Set down every entry below exactly as it stands.

....................
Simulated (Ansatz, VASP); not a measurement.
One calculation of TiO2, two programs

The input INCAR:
....................

- [Solution]
Simulated (Ansatz, VASP); not a measurement.
One calculation of TiO2, two programs

The input INCAR:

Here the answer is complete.